-------- DATASET RECORDS --------
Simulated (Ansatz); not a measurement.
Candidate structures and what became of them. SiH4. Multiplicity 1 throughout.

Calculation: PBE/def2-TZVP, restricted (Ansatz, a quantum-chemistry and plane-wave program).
--------

WORK ORDER.
Reproduce every record in full, keeping each one exactly as it reads.

EXERCISE ANSWER.
Simulated (Ansatz); not a measurement.
Candidate structures and what became of them. SiH4. Multiplicity 1 throughout.

Calculation: PBE/def2-TZVP, restricted (Ansatz, a quantum-chemistry and plane-wave program).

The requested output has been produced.